INFORMATION
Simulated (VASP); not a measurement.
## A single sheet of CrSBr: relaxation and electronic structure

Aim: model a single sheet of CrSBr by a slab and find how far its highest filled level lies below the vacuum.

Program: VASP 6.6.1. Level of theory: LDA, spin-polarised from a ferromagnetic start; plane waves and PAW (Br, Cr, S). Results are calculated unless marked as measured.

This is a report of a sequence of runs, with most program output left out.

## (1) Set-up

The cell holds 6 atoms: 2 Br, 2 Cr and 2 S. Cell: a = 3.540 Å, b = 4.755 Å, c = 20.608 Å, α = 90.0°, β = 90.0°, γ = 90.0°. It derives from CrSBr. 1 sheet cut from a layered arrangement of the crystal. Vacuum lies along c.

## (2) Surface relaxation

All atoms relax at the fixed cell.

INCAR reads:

WORK ITEM
Retype the entries exactly; leave nothing out.

EXERCISE SOLUTION
Simulated (VASP); not a measurement.
## A single sheet of CrSBr: relaxation and electronic structure

Aim: model a single sheet of CrSBr by a slab and find how far its highest filled level lies below the vacuum.

Program: VASP 6.6.1. Level of theory: LDA, spin-polarised from a ferromagnetic start; plane waves and PAW (Br, Cr, S). Results are calculated unless marked as measured.

This is a report of a sequence of runs, with most program output left out.

## (1) Set-up

The cell holds 6 atoms: 2 Br, 2 Cr and 2 S. Cell: a = 3.540 Å, b = 4.755 Å, c = 20.608 Å, α = 90.0°, β = 90.0°, γ = 90.0°. It derives from CrSBr. 1 sheet cut from a layered arrangement of the crystal. Vacuum lies along c.

## (2) Surface relaxation

All atoms relax at the fixed cell.

INCAR reads:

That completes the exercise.